REQUIREMENT:
Repeat every line that appears below, with nothing altered.

THE DATA:
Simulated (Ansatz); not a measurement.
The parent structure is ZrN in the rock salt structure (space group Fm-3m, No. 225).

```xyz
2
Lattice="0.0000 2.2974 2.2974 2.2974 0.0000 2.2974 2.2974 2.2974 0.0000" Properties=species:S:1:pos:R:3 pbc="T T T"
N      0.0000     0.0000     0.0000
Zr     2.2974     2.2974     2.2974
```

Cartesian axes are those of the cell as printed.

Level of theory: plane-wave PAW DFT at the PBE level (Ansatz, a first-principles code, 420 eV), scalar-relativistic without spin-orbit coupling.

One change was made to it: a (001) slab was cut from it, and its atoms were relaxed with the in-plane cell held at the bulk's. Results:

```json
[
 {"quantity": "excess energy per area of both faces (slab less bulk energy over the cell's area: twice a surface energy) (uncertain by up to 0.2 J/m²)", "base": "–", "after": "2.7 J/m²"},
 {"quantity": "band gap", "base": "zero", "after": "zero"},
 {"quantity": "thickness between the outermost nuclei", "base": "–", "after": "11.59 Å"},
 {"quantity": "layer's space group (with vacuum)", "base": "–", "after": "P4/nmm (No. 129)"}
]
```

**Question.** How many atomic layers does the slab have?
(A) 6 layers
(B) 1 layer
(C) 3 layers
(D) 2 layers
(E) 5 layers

TASK ANSWER:
Simulated (Ansatz); not a measurement.
The parent structure is ZrN in the rock salt structure (space group Fm-3m, No. 225).

```xyz
2
Lattice="0.0000 2.2974 2.2974 2.2974 0.0000 2.2974 2.2974 2.2974 0.0000" Properties=species:S:1:pos:R:3 pbc="T T T"
N      0.0000     0.0000     0.0000
Zr     2.2974     2.2974     2.2974
```

Cartesian axes are those of the cell as printed.

Level of theory: plane-wave PAW DFT at the PBE level (Ansatz, a first-principles code, 420 eV), scalar-relativistic without spin-orbit coupling.

One change was made to it: a (001) slab was cut from it, and its atoms were relaxed with the in-plane cell held at the bulk's. Results:

```json
[
 {"quantity": "excess energy per area of both faces (slab less bulk energy over the cell's area: twice a surface energy) (uncertain by up to 0.2 J/m²)", "base": "–", "after": "2.7 J/m²"},
 {"quantity": "band gap", "base": "zero", "after": "zero"},
 {"quantity": "thickness between the outermost nuclei", "base": "–", "after": "11.59 Å"},
 {"quantity": "layer's space group (with vacuum)", "base": "–", "after": "P4/nmm (No. 129)"}
]
```

**Question.** How many atomic layers does the slab have?
(A) 6 layers
(B) 1 layer
(C) 3 layers
(D) 2 layers
(E) 5 layers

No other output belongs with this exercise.